****************

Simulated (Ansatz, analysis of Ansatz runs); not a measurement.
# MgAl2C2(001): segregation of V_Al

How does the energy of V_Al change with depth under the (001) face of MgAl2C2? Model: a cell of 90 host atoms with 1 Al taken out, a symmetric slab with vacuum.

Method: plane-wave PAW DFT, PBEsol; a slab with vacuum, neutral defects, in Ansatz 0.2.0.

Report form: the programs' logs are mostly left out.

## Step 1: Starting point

****************

▶ Work item
The material above is to be transcribed in full, exactly as it stands.

▶ Result
Simulated (Ansatz, analysis of Ansatz runs); not a measurement.
# MgAl2C2(001): segregation of V_Al

How does the energy of V_Al change with depth under the (001) face of MgAl2C2? Model: a cell of 90 host atoms with 1 Al taken out, a symmetric slab with vacuum.

Method: plane-wave PAW DFT, PBEsol; a slab with vacuum, neutral defects, in Ansatz 0.2.0.

Report form: the programs' logs are mostly left out.

## Step 1: Starting point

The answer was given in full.